» **Work instruction**
Beneath this line are the data; copy exactly the part of them that opens with the line containing "Problem. Fill in the values left out." and closes with the line containing "Solution. (a) 0.80.", and only that part.

» **Records provided**
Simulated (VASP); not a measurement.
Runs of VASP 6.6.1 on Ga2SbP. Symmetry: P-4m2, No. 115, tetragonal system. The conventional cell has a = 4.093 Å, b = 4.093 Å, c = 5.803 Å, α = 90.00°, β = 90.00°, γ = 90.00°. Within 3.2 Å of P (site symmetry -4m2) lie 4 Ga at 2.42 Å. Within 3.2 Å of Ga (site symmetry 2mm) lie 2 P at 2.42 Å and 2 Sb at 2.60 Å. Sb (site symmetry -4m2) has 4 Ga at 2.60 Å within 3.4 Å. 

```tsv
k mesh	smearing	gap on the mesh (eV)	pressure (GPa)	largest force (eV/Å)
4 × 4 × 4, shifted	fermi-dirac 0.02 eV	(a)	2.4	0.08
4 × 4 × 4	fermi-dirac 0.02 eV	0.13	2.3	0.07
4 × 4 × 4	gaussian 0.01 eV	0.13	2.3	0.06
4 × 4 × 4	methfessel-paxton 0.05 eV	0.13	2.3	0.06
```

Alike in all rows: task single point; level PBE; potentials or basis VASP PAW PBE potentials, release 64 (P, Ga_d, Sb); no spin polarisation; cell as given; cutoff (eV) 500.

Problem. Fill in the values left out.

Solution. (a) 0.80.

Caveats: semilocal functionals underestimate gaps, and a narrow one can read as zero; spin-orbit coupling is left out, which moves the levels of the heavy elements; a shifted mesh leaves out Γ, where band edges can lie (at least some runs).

» **Task answer**
Problem. Fill in the values left out.

Solution. (a) 0.80.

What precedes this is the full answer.